━━━━━━━━━━━━━━━━
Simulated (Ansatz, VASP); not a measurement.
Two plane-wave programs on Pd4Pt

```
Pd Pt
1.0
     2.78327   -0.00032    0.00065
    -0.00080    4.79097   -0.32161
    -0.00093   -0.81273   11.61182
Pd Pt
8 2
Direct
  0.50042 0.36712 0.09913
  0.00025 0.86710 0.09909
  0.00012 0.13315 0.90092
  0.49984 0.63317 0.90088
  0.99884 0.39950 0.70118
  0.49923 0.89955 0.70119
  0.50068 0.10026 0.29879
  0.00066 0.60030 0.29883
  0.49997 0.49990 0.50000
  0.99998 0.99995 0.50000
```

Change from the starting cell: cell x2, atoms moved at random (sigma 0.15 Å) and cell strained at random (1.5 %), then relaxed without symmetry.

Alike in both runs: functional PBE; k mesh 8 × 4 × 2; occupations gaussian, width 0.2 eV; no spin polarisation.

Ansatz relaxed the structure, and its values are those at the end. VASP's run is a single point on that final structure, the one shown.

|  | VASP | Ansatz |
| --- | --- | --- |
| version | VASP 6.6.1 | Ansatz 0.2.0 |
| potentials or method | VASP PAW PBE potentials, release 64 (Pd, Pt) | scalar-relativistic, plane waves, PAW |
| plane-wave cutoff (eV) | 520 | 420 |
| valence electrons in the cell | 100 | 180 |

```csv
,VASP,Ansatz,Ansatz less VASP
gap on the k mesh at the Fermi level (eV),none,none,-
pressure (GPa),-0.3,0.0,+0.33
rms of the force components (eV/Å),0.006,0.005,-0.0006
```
━━━━━━━━━━━━━━━━

> _REQUIREMENT_:
All of the data, from the first line to the last, should be written out exactly.

> _TASK RESULT_:
Simulated (Ansatz, VASP); not a measurement.
Two plane-wave programs on Pd4Pt

```
Pd Pt
1.0
     2.78327   -0.00032    0.00065
    -0.00080    4.79097   -0.32161
    -0.00093   -0.81273   11.61182
Pd Pt
8 2
Direct
  0.50042 0.36712 0.09913
  0.00025 0.86710 0.09909
  0.00012 0.13315 0.90092
  0.49984 0.63317 0.90088
  0.99884 0.39950 0.70118
  0.49923 0.89955 0.70119
  0.50068 0.10026 0.29879
  0.00066 0.60030 0.29883
  0.49997 0.49990 0.50000
  0.99998 0.99995 0.50000
```

Change from the starting cell: cell x2, atoms moved at random (sigma 0.15 Å) and cell strained at random (1.5 %), then relaxed without symmetry.

Alike in both runs: functional PBE; k mesh 8 × 4 × 2; occupations gaussian, width 0.2 eV; no spin polarisation.

Ansatz relaxed the structure, and its values are those at the end. VASP's run is a single point on that final structure, the one shown.

|  | VASP | Ansatz |
| --- | --- | --- |
| version | VASP 6.6.1 | Ansatz 0.2.0 |
| potentials or method | VASP PAW PBE potentials, release 64 (Pd, Pt) | scalar-relativistic, plane waves, PAW |
| plane-wave cutoff (eV) | 520 | 420 |
| valence electrons in the cell | 100 | 180 |

```csv
,VASP,Ansatz,Ansatz less VASP
gap on the k mesh at the Fermi level (eV),none,none,-
pressure (GPa),-0.3,0.0,+0.33
rms of the force components (eV/Å),0.006,0.005,-0.0006
```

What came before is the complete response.